## Activity
Copy all of the records word for word.

## Dataset records
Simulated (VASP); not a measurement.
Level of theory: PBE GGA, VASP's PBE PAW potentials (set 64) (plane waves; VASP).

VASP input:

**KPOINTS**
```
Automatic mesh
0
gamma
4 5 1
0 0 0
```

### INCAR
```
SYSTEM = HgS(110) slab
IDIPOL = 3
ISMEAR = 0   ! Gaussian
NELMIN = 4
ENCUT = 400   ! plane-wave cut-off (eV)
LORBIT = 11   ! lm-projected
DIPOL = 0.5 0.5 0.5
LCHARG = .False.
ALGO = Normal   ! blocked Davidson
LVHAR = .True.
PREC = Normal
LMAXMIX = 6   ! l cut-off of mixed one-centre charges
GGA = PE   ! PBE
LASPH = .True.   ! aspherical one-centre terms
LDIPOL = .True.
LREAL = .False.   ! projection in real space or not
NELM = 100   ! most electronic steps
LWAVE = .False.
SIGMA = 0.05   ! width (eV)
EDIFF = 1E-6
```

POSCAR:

## Written solution
Simulated (VASP); not a measurement.
Level of theory: PBE GGA, VASP's PBE PAW potentials (set 64) (plane waves; VASP).

VASP input:

**KPOINTS**
```
Automatic mesh
0
gamma
4 5 1
0 0 0
```

### INCAR
```
SYSTEM = HgS(110) slab
IDIPOL = 3
ISMEAR = 0   ! Gaussian
NELMIN = 4
ENCUT = 400   ! plane-wave cut-off (eV)
LORBIT = 11   ! lm-projected
DIPOL = 0.5 0.5 0.5
LCHARG = .False.
ALGO = Normal   ! blocked Davidson
LVHAR = .True.
PREC = Normal
LMAXMIX = 6   ! l cut-off of mixed one-centre charges
GGA = PE   ! PBE
LASPH = .True.   ! aspherical one-centre terms
LDIPOL = .True.
LREAL = .False.   ! projection in real space or not
NELM = 100   ! most electronic steps
LWAVE = .False.
SIGMA = 0.05   ! width (eV)
EDIFF = 1E-6
```

POSCAR:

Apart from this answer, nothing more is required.